→ BRIEF:
Each record in the listing below is to be duplicated exactly.

************

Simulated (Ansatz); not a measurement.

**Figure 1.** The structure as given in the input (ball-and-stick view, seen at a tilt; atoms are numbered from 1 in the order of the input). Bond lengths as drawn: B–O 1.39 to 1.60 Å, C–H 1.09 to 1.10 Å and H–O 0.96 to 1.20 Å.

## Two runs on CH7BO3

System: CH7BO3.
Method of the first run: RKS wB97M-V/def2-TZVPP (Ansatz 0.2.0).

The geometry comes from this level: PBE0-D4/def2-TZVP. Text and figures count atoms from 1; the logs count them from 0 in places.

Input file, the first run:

************

→ ANSWER SECTION:
Simulated (Ansatz); not a measurement.

**Figure 1.** The structure as given in the input (ball-and-stick view, seen at a tilt; atoms are numbered from 1 in the order of the input). Bond lengths as drawn: B–O 1.39 to 1.60 Å, C–H 1.09 to 1.10 Å and H–O 0.96 to 1.20 Å.

## Two runs on CH7BO3

System: CH7BO3.
Method of the first run: RKS wB97M-V/def2-TZVPP (Ansatz 0.2.0).

The geometry comes from this level: PBE0-D4/def2-TZVP. Text and figures count atoms from 1; the logs count them from 0 in places.

Input file, the first run:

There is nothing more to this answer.